━━ Provided records ━━
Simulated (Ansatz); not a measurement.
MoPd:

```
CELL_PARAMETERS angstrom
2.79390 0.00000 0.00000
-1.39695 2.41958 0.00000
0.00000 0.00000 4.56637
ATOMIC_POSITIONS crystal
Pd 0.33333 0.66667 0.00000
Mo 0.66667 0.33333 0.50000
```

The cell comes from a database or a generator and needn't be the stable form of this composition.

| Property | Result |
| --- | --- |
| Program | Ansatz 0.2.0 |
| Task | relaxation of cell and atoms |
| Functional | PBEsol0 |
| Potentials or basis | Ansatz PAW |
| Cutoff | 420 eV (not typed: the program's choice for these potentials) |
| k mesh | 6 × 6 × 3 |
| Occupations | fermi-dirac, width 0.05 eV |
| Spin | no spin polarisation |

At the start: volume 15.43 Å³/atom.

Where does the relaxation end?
━━━

Task item.
Above are the entries. Quote exactly the lines from the one bearing "these potentials) |" through the one bearing "At the start: volume 15.43 Å³/atom.".

Written answer.
| Cutoff | 420 eV (not typed: the program's choice for these potentials) |
| k mesh | 6 × 6 × 3 |
| Occupations | fermi-dirac, width 0.05 eV |
| Spin | no spin polarisation |

At the start: volume 15.43 Å³/atom.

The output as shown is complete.